*Information provided*:
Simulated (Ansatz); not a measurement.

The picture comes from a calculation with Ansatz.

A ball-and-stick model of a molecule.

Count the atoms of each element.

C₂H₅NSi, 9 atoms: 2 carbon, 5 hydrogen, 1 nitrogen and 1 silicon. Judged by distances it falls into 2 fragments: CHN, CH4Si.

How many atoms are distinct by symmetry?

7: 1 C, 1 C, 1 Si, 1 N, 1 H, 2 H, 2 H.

*Work task*:
Repeat, character for character, the lines of the material above from the line with "The picture comes" through the line with "How many atoms are distinct by symmetry?".

*Exercise output*:
The picture comes from a calculation with Ansatz.

A ball-and-stick model of a molecule.

Count the atoms of each element.

C₂H₅NSi, 9 atoms: 2 carbon, 5 hydrogen, 1 nitrogen and 1 silicon. Judged by distances it falls into 2 fragments: CHN, CH4Si.

How many atoms are distinct by symmetry?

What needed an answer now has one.